#### Data for review
┏━━

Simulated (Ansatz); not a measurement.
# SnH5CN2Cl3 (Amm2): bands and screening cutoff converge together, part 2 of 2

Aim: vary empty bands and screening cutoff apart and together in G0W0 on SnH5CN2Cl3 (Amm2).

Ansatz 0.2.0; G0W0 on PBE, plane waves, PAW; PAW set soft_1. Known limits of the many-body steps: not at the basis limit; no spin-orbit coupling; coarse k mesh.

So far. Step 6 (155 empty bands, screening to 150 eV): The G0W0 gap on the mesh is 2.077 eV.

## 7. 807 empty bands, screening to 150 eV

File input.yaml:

┗━━

#### Required action
Give only the lines from the one holding "Aim: vary empty" through the one holding "## 7. 807 empty bands, screening to 150 eV", each restated exactly as it appears above.

#### Answer space
Aim: vary empty bands and screening cutoff apart and together in G0W0 on SnH5CN2Cl3 (Amm2).

Ansatz 0.2.0; G0W0 on PBE, plane waves, PAW; PAW set soft_1. Known limits of the many-body steps: not at the basis limit; no spin-orbit coupling; coarse k mesh.

So far. Step 6 (155 empty bands, screening to 150 eV): The G0W0 gap on the mesh is 2.077 eV.

## 7. 807 empty bands, screening to 150 eV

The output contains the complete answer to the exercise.